Required action: Your task is to transcribe, without alteration, the lines from the top of the material below through the line bearing "The total moment", inclusive.

Extracted entries Block Start
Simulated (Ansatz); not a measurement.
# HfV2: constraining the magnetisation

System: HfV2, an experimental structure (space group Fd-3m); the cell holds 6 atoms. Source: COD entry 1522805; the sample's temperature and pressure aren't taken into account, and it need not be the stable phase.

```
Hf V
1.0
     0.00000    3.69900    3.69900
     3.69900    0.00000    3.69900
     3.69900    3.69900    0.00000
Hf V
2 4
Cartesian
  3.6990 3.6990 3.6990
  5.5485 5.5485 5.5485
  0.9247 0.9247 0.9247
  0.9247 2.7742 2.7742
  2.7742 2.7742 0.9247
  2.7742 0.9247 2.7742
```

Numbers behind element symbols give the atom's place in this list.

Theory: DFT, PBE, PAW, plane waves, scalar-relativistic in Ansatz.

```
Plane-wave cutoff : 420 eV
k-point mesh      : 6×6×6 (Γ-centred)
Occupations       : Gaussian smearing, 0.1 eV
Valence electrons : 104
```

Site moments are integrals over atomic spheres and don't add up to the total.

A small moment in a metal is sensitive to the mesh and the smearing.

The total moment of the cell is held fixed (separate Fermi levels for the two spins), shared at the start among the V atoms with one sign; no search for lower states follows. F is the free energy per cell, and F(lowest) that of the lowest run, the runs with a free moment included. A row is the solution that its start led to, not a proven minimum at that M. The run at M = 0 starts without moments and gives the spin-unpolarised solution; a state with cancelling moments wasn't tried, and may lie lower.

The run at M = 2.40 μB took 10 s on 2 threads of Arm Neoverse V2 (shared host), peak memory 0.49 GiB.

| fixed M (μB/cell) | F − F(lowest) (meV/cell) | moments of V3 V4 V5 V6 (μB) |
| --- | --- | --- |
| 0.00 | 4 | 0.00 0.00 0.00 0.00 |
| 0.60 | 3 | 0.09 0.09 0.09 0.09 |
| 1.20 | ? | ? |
Extracted entries Block End

Exercise response:
Simulated (Ansatz); not a measurement.
# HfV2: constraining the magnetisation

System: HfV2, an experimental structure (space group Fd-3m); the cell holds 6 atoms. Source: COD entry 1522805; the sample's temperature and pressure aren't taken into account, and it need not be the stable phase.

```
Hf V
1.0
     0.00000    3.69900    3.69900
     3.69900    0.00000    3.69900
     3.69900    3.69900    0.00000
Hf V
2 4
Cartesian
  3.6990 3.6990 3.6990
  5.5485 5.5485 5.5485
  0.9247 0.9247 0.9247
  0.9247 2.7742 2.7742
  2.7742 2.7742 0.9247
  2.7742 0.9247 2.7742
```

Numbers behind element symbols give the atom's place in this list.

Theory: DFT, PBE, PAW, plane waves, scalar-relativistic in Ansatz.

```
Plane-wave cutoff : 420 eV
k-point mesh      : 6×6×6 (Γ-centred)
Occupations       : Gaussian smearing, 0.1 eV
Valence electrons : 104
```

Site moments are integrals over atomic spheres and don't add up to the total.

A small moment in a metal is sensitive to the mesh and the smearing.

The total moment of the cell is held fixed (separate Fermi levels for the two spins), shared at the start among the V atoms with one sign; no search for lower states follows. F is the free energy per cell, and F(lowest) that of the lowest run, the runs with a free moment included. A row is the solution that its start led to, not a proven minimum at that M. The run at M = 0 starts without moments and gives the spin-unpolarised solution; a state with cancelling moments wasn't tried, and may lie lower.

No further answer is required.